REQUIRED ACTION
In the entries below, find the line with "This is a relaxation" and print exactly every line from there up to and including the line with "A ball-and-stick model", with no other lines.

MATERIAL SHOWN
--- START ---

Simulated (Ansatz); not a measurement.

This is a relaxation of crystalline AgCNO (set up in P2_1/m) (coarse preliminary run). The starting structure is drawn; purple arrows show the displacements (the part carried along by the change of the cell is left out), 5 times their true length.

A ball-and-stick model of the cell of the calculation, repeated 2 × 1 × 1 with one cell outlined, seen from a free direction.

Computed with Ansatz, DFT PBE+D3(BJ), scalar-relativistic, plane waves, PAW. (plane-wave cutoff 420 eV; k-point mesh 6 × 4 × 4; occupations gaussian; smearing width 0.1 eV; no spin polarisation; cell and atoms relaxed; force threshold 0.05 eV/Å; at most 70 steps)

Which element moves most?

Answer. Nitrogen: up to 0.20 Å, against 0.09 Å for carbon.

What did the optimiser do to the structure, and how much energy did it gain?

--- END ---

PROBLEM SOLUTION
This is a relaxation of crystalline AgCNO (set up in P2_1/m) (coarse preliminary run). The starting structure is drawn; purple arrows show the displacements (the part carried along by the change of the cell is left out), 5 times their true length.

A ball-and-stick model of the cell of the calculation, repeated 2 × 1 × 1 with one cell outlined, seen from a free direction.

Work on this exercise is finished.